▶ [MATERIAL SHOWN]
---------------
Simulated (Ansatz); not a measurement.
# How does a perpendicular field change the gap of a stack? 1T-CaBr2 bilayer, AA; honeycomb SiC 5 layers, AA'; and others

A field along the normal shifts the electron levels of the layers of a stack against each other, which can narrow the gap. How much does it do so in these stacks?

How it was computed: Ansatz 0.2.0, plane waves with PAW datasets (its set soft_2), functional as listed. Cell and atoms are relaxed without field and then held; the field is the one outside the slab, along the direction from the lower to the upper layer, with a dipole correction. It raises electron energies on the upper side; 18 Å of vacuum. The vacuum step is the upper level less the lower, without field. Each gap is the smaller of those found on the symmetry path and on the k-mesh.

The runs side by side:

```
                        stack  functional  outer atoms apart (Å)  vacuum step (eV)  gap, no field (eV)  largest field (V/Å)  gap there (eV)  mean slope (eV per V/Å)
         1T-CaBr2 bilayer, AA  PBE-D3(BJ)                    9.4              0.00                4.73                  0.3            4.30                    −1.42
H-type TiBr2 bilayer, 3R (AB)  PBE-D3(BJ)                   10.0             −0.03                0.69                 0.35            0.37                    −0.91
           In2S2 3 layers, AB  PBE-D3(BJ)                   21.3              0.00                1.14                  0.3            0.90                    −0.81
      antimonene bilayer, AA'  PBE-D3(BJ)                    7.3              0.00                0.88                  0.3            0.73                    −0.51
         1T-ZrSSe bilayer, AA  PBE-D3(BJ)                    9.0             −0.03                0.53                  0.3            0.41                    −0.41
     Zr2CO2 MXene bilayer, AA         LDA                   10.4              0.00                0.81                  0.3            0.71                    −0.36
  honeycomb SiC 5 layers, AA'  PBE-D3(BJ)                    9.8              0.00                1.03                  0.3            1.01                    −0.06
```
---------------

▶ [REQUIRED ACTION]
Set down exactly the lines from the start of the records to the line with "# How does a". Include that line, and add nothing more.

▶ [TASK RESULT]
Simulated (Ansatz); not a measurement.
# How does a perpendicular field change the gap of a stack? 1T-CaBr2 bilayer, AA; honeycomb SiC 5 layers, AA'; and others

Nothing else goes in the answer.